• Activity:
Reproduce the records below exactly, with nothing altered.

• Records provided:
──────────────────────────────

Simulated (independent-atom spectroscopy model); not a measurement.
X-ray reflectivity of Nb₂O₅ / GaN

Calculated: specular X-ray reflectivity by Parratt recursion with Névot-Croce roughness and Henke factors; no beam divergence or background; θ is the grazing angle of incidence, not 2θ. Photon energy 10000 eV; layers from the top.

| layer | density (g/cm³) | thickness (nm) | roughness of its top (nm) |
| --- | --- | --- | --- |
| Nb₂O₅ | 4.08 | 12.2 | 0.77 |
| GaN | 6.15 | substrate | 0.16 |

──────────────────────────────

• Answer section:
Simulated (independent-atom spectroscopy model); not a measurement.
X-ray reflectivity of Nb₂O₅ / GaN

Calculated: specular X-ray reflectivity by Parratt recursion with Névot-Croce roughness and Henke factors; no beam divergence or background; θ is the grazing angle of incidence, not 2θ. Photon energy 10000 eV; layers from the top.

| layer | density (g/cm³) | thickness (nm) | roughness of its top (nm) |
| --- | --- | --- | --- |
| Nb₂O₅ | 4.08 | 12.2 | 0.77 |
| GaN | 6.15 | substrate | 0.16 |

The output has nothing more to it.